- [REQUIREMENT]
Retype the entries in full, exactly.

- [INFORMATION]
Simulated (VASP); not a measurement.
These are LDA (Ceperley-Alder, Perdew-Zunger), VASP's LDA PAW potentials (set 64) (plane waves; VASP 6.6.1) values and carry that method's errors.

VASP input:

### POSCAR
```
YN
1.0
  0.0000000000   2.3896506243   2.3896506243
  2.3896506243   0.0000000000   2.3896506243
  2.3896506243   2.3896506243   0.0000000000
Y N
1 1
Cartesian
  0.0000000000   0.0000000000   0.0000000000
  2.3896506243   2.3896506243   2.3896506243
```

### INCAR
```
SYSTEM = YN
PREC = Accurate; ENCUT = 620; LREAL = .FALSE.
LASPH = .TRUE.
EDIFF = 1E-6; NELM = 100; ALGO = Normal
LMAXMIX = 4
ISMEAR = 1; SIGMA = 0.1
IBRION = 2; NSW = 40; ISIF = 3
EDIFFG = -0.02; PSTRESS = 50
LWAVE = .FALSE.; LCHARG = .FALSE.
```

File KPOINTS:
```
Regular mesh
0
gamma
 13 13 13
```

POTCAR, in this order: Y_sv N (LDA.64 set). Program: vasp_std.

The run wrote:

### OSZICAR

- [TASK RESPONSE]
Simulated (VASP); not a measurement.
These are LDA (Ceperley-Alder, Perdew-Zunger), VASP's LDA PAW potentials (set 64) (plane waves; VASP 6.6.1) values and carry that method's errors.

VASP input:

### POSCAR
```
YN
1.0
  0.0000000000   2.3896506243   2.3896506243
  2.3896506243   0.0000000000   2.3896506243
  2.3896506243   2.3896506243   0.0000000000
Y N
1 1
Cartesian
  0.0000000000   0.0000000000   0.0000000000
  2.3896506243   2.3896506243   2.3896506243
```

### INCAR
```
SYSTEM = YN
PREC = Accurate; ENCUT = 620; LREAL = .FALSE.
LASPH = .TRUE.
EDIFF = 1E-6; NELM = 100; ALGO = Normal
LMAXMIX = 4
ISMEAR = 1; SIGMA = 0.1
IBRION = 2; NSW = 40; ISIF = 3
EDIFFG = -0.02; PSTRESS = 50
LWAVE = .FALSE.; LCHARG = .FALSE.
```

File KPOINTS:
```
Regular mesh
0
gamma
 13 13 13
```

POTCAR, in this order: Y_sv N (LDA.64 set). Program: vasp_std.

The run wrote:

### OSZICAR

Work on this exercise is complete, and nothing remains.